» SOURCE DATA:
★ ★ ★ ★ ★ ★ ★

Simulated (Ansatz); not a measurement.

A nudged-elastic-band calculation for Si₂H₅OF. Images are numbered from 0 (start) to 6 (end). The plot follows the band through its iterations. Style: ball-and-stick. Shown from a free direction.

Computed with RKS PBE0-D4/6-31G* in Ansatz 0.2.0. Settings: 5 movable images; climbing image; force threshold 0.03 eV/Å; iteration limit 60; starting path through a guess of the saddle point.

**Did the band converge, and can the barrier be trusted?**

★ ★ ★ ★ ★ ★ ★

» TASK ITEM: Copy out the records in full, matching every line character for character.

» WORKED SOLUTION:
Simulated (Ansatz); not a measurement.

A nudged-elastic-band calculation for Si₂H₅OF. Images are numbered from 0 (start) to 6 (end). The plot follows the band through its iterations. Style: ball-and-stick. Shown from a free direction.

Computed with RKS PBE0-D4/6-31G* in Ansatz 0.2.0. Settings: 5 movable images; climbing image; force threshold 0.03 eV/Å; iteration limit 60; starting path through a guess of the saddle point.

**Did the band converge, and can the barrier be trusted?**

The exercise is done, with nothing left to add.